» **Brief**
Give again, unaltered, the lines of the listing below that run from the line having "In doubt: masses" through the line having "The cell holds".

» **Information supplied**
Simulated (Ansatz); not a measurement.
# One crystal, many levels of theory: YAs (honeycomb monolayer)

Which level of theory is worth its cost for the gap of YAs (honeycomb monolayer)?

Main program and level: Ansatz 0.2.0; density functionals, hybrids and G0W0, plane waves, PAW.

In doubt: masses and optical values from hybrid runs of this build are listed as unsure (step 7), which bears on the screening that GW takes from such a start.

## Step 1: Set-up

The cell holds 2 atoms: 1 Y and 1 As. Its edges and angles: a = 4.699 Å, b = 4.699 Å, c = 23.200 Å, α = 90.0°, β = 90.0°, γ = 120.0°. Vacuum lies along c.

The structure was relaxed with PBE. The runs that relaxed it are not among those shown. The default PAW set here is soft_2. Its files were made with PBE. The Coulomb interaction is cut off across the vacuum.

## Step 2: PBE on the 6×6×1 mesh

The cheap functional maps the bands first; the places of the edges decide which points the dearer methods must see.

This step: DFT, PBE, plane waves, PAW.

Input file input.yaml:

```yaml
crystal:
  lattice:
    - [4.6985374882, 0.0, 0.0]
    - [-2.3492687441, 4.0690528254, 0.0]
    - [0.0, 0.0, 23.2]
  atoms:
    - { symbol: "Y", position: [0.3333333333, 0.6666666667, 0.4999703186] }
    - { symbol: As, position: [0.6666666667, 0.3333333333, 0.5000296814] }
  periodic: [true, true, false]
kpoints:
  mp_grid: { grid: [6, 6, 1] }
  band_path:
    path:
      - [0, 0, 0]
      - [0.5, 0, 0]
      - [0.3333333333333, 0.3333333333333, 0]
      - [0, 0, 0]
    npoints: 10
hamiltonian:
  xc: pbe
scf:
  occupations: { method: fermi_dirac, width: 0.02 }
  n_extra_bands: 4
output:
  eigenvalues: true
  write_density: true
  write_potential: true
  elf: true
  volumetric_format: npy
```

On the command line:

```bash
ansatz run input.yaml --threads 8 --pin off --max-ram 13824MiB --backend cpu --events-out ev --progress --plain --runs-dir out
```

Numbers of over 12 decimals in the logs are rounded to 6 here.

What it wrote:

» **Answer area**
In doubt: masses and optical values from hybrid runs of this build are listed as unsure (step 7), which bears on the screening that GW takes from such a start.

## Step 1: Set-up

The cell holds 2 atoms: 1 Y and 1 As. Its edges and angles: a = 4.699 Å, b = 4.699 Å, c = 23.200 Å, α = 90.0°, β = 90.0°, γ = 120.0°. Vacuum lies along c.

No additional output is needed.